● ● ● ●

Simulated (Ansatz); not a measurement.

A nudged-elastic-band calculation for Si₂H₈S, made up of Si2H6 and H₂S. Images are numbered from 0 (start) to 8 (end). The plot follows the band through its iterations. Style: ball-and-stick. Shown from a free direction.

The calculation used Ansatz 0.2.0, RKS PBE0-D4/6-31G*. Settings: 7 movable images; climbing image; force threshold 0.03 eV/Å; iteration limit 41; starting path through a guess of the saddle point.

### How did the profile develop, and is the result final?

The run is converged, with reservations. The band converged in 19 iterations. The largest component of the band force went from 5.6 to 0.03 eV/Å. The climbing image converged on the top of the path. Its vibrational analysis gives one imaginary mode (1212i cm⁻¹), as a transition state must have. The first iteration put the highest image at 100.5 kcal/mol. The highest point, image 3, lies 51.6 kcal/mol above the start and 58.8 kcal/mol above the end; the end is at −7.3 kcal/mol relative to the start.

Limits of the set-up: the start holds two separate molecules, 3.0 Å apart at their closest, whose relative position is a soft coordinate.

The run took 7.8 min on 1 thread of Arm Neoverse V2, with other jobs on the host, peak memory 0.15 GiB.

● ● ● ●

* WORK INSTRUCTION
Restate each line of the records above without any deviation.

* TASK ANSWER
Simulated (Ansatz); not a measurement.

A nudged-elastic-band calculation for Si₂H₈S, made up of Si2H6 and H₂S. Images are numbered from 0 (start) to 8 (end). The plot follows the band through its iterations. Style: ball-and-stick. Shown from a free direction.

The calculation used Ansatz 0.2.0, RKS PBE0-D4/6-31G*. Settings: 7 movable images; climbing image; force threshold 0.03 eV/Å; iteration limit 41; starting path through a guess of the saddle point.

### How did the profile develop, and is the result final?

The run is converged, with reservations. The band converged in 19 iterations. The largest component of the band force went from 5.6 to 0.03 eV/Å. The climbing image converged on the top of the path. Its vibrational analysis gives one imaginary mode (1212i cm⁻¹), as a transition state must have. The first iteration put the highest image at 100.5 kcal/mol. The highest point, image 3, lies 51.6 kcal/mol above the start and 58.8 kcal/mol above the end; the end is at −7.3 kcal/mol relative to the start.

Limits of the set-up: the start holds two separate molecules, 3.0 Å apart at their closest, whose relative position is a soft coordinate.

The run took 7.8 min on 1 thread of Arm Neoverse V2, with other jobs on the host, peak memory 0.15 GiB.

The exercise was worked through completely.